------ Data supplied ------

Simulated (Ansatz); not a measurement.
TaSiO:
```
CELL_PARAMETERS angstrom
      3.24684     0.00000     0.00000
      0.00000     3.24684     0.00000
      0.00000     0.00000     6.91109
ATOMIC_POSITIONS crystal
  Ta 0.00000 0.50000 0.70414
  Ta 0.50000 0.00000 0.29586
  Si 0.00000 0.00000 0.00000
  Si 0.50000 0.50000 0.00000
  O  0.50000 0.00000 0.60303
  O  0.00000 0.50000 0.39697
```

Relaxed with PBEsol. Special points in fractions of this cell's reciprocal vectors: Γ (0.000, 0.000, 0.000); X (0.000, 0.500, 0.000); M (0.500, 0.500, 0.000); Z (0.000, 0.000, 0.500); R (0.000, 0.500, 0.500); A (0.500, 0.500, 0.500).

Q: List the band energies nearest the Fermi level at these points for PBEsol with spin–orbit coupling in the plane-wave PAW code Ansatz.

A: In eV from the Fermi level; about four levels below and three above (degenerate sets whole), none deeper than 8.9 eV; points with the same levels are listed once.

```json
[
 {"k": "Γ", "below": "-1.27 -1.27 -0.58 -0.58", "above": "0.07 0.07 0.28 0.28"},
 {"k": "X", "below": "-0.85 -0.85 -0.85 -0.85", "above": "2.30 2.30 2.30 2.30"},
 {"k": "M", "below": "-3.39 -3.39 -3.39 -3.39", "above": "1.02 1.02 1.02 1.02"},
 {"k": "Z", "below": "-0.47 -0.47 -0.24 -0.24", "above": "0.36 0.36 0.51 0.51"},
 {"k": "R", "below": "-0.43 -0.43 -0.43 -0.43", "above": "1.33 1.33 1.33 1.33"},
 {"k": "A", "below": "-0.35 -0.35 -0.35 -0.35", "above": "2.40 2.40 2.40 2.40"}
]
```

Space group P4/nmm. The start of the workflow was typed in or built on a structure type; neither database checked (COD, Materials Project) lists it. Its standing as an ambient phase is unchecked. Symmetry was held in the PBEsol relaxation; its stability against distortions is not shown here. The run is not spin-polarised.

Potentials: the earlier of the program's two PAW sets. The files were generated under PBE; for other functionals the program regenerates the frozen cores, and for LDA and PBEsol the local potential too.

------

#### Work order:
All lines from the beginning of the entries through the line marked "Q: List the" are to be output exactly; nothing else belongs in the answer.

#### Exercise solution:
Simulated (Ansatz); not a measurement.
TaSiO:
```
CELL_PARAMETERS angstrom
      3.24684     0.00000     0.00000
      0.00000     3.24684     0.00000
      0.00000     0.00000     6.91109
ATOMIC_POSITIONS crystal
  Ta 0.00000 0.50000 0.70414
  Ta 0.50000 0.00000 0.29586
  Si 0.00000 0.00000 0.00000
  Si 0.50000 0.50000 0.00000
  O  0.50000 0.00000 0.60303
  O  0.00000 0.50000 0.39697
```

Relaxed with PBEsol. Special points in fractions of this cell's reciprocal vectors: Γ (0.000, 0.000, 0.000); X (0.000, 0.500, 0.000); M (0.500, 0.500, 0.000); Z (0.000, 0.000, 0.500); R (0.000, 0.500, 0.500); A (0.500, 0.500, 0.500).

Q: List the band energies nearest the Fermi level at these points for PBEsol with spin–orbit coupling in the plane-wave PAW code Ansatz.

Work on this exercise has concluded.